## [Task item]
In this exercise, every entry below is to be reproduced word for word.

== Source data
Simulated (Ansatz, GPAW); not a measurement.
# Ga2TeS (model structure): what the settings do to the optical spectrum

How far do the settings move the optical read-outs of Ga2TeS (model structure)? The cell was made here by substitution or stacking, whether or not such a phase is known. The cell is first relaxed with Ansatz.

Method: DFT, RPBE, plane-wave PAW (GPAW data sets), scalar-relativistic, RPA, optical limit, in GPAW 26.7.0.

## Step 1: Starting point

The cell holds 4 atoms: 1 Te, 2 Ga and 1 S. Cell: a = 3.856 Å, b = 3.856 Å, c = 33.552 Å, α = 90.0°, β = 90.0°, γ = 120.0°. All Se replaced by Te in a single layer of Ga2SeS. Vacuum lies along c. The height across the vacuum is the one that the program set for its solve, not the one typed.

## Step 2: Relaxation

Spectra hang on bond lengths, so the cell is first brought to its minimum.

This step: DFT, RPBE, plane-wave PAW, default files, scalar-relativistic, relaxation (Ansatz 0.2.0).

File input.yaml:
====

## [Task solution]
Simulated (Ansatz, GPAW); not a measurement.
# Ga2TeS (model structure): what the settings do to the optical spectrum

How far do the settings move the optical read-outs of Ga2TeS (model structure)? The cell was made here by substitution or stacking, whether or not such a phase is known. The cell is first relaxed with Ansatz.

Method: DFT, RPBE, plane-wave PAW (GPAW data sets), scalar-relativistic, RPA, optical limit, in GPAW 26.7.0.

## Step 1: Starting point

The cell holds 4 atoms: 1 Te, 2 Ga and 1 S. Cell: a = 3.856 Å, b = 3.856 Å, c = 33.552 Å, α = 90.0°, β = 90.0°, γ = 120.0°. All Se replaced by Te in a single layer of Ga2SeS. Vacuum lies along c. The height across the vacuum is the one that the program set for its solve, not the one typed.

## Step 2: Relaxation

Spectra hang on bond lengths, so the cell is first brought to its minimum.

This step: DFT, RPBE, plane-wave PAW, default files, scalar-relativistic, relaxation (Ansatz 0.2.0).

File input.yaml:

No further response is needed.